Word for word, transcribe the material below from its first line to the line with "Level of theory: PBE+D3(BJ)", both included.

=====

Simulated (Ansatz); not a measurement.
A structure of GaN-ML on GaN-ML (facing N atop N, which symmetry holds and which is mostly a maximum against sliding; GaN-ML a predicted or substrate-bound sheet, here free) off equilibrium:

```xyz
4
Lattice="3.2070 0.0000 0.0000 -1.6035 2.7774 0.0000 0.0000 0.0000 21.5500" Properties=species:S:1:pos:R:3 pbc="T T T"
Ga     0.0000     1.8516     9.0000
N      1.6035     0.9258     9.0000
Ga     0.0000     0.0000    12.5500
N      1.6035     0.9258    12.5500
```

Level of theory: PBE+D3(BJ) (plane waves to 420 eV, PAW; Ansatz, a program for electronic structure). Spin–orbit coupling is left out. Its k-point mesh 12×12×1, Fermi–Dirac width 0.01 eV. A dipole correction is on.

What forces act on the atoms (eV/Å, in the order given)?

=====

### YOUR SOLUTION
Simulated (Ansatz); not a measurement.
A structure of GaN-ML on GaN-ML (facing N atop N, which symmetry holds and which is mostly a maximum against sliding; GaN-ML a predicted or substrate-bound sheet, here free) off equilibrium:

```xyz
4
Lattice="3.2070 0.0000 0.0000 -1.6035 2.7774 0.0000 0.0000 0.0000 21.5500" Properties=species:S:1:pos:R:3 pbc="T T T"
Ga     0.0000     1.8516     9.0000
N      1.6035     0.9258     9.0000
Ga     0.0000     0.0000    12.5500
N      1.6035     0.9258    12.5500
```

Level of theory: PBE+D3(BJ) (plane waves to 420 eV, PAW; Ansatz, a program for electronic structure). Spin–orbit coupling is left out. Its k-point mesh 12×12×1, Fermi–Dirac width 0.01 eV. A dipole correction is on.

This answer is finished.